### EXTRACTED MATERIAL
++++++++

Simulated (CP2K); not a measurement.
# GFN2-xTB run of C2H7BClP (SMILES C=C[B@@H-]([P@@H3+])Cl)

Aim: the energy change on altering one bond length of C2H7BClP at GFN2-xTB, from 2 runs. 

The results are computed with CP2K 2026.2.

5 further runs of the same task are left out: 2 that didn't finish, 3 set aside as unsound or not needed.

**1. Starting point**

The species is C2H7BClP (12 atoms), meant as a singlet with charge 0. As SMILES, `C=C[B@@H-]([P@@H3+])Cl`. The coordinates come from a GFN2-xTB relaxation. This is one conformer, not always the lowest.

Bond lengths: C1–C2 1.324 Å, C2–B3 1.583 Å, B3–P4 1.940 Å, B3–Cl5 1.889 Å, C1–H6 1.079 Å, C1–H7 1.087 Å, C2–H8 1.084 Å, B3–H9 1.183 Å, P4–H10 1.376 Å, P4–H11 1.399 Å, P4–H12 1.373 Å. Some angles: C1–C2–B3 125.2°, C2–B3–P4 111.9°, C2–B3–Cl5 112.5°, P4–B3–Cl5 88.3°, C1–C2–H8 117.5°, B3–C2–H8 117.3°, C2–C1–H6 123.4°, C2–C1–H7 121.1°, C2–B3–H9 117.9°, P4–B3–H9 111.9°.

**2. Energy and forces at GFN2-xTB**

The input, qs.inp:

++++++++

### WORK ORDER
Look at the material above and copy, word for word, its lines from the first through the one containing "The species is".

### ANSWER SECTION
Simulated (CP2K); not a measurement.
# GFN2-xTB run of C2H7BClP (SMILES C=C[B@@H-]([P@@H3+])Cl)

Aim: the energy change on altering one bond length of C2H7BClP at GFN2-xTB, from 2 runs. 

The results are computed with CP2K 2026.2.

5 further runs of the same task are left out: 2 that didn't finish, 3 set aside as unsound or not needed.

**1. Starting point**

The species is C2H7BClP (12 atoms), meant as a singlet with charge 0. As SMILES, `C=C[B@@H-]([P@@H3+])Cl`. The coordinates come from a GFN2-xTB relaxation. This is one conformer, not always the lowest.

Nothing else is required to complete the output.